RECORDS PROVIDED =>

========================

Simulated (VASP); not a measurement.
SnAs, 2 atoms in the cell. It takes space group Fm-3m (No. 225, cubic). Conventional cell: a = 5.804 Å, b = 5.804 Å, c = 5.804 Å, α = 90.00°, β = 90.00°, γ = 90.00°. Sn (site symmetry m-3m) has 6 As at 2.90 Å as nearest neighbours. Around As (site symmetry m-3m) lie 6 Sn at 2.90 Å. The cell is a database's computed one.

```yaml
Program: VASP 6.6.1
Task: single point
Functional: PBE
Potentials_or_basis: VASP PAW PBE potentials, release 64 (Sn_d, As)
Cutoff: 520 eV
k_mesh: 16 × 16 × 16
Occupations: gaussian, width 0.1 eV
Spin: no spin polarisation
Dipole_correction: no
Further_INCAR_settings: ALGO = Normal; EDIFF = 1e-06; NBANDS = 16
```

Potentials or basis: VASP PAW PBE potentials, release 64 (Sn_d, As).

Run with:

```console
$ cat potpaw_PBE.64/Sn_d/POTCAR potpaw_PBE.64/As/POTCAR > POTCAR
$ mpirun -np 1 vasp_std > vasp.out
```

========================

BRIEF => Your answer consists solely of the lines from the top of the records above through the line that contains "SnAs, 2 atoms", each echoed exactly.

WRITTEN REPLY =>
Simulated (VASP); not a measurement.
SnAs, 2 atoms in the cell. It takes space group Fm-3m (No. 225, cubic). Conventional cell: a = 5.804 Å, b = 5.804 Å, c = 5.804 Å, α = 90.00°, β = 90.00°, γ = 90.00°. Sn (site symmetry m-3m) has 6 As at 2.90 Å as nearest neighbours. Around As (site symmetry m-3m) lie 6 Sn at 2.90 Å. The cell is a database's computed one.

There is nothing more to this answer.